Excerpted data —
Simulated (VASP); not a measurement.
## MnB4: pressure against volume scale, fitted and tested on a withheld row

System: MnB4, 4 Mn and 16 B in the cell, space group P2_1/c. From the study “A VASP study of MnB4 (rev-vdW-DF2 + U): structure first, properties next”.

Requirement — All of the material must be reproduced exactly.

Answer space —
Simulated (VASP); not a measurement.
## MnB4: pressure against volume scale, fitted and tested on a withheld row

System: MnB4, 4 Mn and 16 B in the cell, space group P2_1/c. From the study “A VASP study of MnB4 (rev-vdW-DF2 + U): structure first, properties next”.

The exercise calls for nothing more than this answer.